## ACTION ITEM
Exactly the lines from the beginning of the material to the line with "### Step 1. Set-up" are to be repeated, both ends included.

Segment Open
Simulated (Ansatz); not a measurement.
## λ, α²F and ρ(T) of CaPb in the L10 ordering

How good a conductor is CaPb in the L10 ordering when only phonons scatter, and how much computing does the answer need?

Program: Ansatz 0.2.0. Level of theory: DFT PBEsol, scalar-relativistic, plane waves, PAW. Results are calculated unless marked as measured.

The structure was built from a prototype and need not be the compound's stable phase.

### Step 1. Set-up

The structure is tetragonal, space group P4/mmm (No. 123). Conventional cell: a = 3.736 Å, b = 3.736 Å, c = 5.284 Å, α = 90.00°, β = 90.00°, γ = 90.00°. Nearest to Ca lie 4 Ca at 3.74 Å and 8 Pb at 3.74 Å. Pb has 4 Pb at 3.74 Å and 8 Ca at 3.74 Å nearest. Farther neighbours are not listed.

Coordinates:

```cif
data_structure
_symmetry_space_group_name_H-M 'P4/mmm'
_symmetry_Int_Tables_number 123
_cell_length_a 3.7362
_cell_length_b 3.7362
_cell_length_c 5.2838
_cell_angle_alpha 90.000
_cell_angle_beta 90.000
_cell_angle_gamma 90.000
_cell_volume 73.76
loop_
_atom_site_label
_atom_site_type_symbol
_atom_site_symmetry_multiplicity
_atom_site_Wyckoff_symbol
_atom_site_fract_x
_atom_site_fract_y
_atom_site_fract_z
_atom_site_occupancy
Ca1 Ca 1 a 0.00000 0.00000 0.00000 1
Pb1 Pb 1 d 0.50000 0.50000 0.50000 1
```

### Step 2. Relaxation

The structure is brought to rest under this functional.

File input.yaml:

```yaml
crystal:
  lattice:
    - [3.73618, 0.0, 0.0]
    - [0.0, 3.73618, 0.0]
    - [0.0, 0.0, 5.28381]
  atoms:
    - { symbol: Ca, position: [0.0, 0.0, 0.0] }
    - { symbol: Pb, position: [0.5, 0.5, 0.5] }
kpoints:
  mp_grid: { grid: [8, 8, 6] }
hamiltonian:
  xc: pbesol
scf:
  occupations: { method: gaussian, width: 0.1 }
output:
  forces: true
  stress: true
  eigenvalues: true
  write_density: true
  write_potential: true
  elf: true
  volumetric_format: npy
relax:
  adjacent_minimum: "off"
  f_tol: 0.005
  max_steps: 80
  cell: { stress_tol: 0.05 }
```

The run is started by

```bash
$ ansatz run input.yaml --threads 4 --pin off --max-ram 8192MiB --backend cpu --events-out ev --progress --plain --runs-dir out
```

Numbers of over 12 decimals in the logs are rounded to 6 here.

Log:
Segment Closed

## EXERCISE RESULT
Simulated (Ansatz); not a measurement.
## λ, α²F and ρ(T) of CaPb in the L10 ordering

How good a conductor is CaPb in the L10 ordering when only phonons scatter, and how much computing does the answer need?

Program: Ansatz 0.2.0. Level of theory: DFT PBEsol, scalar-relativistic, plane waves, PAW. Results are calculated unless marked as measured.

The structure was built from a prototype and need not be the compound's stable phase.

### Step 1. Set-up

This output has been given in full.